REQUIREMENT: However many lines the data holds, transcribe them all exactly.

SUPPLIED INFORMATION:
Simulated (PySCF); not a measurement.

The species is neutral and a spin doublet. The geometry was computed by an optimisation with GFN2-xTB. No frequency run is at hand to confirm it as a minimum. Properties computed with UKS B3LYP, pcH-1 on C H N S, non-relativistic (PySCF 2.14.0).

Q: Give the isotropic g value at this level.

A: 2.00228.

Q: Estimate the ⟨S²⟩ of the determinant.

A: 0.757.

WRITTEN RESPONSE:
Simulated (PySCF); not a measurement.

The species is neutral and a spin doublet. The geometry was computed by an optimisation with GFN2-xTB. No frequency run is at hand to confirm it as a minimum. Properties computed with UKS B3LYP, pcH-1 on C H N S, non-relativistic (PySCF 2.14.0).

Q: Give the isotropic g value at this level.

A: 2.00228.

Q: Estimate the ⟨S²⟩ of the determinant.

A: 0.757.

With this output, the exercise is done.